== Segment start ==

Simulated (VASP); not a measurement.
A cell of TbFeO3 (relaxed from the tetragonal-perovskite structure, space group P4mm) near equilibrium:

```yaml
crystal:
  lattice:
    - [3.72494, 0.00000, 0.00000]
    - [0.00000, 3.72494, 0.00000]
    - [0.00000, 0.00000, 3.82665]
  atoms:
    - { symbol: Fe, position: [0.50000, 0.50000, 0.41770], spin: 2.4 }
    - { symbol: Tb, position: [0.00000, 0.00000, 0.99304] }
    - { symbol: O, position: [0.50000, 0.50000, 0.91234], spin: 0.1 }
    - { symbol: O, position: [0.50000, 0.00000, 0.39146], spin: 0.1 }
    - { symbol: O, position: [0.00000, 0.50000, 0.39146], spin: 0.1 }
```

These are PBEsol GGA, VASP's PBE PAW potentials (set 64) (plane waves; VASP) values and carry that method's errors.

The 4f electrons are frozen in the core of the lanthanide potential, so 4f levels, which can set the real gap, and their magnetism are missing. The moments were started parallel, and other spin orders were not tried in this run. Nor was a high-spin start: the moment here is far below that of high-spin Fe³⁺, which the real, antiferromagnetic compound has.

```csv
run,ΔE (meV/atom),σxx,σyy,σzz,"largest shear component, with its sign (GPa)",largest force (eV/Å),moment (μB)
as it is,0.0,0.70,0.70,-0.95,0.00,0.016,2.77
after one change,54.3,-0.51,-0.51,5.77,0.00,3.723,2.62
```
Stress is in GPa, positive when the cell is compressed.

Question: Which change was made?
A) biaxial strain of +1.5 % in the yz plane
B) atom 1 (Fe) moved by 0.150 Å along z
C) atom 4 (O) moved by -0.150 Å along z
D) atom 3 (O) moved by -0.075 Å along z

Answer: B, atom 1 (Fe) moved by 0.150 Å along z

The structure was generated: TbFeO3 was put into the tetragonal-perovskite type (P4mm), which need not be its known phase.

== Segment end ==

# REQUIREMENT:
In the data above, find the line that contains "These are PBEsol", then reproduce exactly every line from the first line through that line.

# RESPONSE BOX:
Simulated (VASP); not a measurement.
A cell of TbFeO3 (relaxed from the tetragonal-perovskite structure, space group P4mm) near equilibrium:

```yaml
crystal:
  lattice:
    - [3.72494, 0.00000, 0.00000]
    - [0.00000, 3.72494, 0.00000]
    - [0.00000, 0.00000, 3.82665]
  atoms:
    - { symbol: Fe, position: [0.50000, 0.50000, 0.41770], spin: 2.4 }
    - { symbol: Tb, position: [0.00000, 0.00000, 0.99304] }
    - { symbol: O, position: [0.50000, 0.50000, 0.91234], spin: 0.1 }
    - { symbol: O, position: [0.50000, 0.00000, 0.39146], spin: 0.1 }
    - { symbol: O, position: [0.00000, 0.50000, 0.39146], spin: 0.1 }
```

These are PBEsol GGA, VASP's PBE PAW potentials (set 64) (plane waves; VASP) values and carry that method's errors.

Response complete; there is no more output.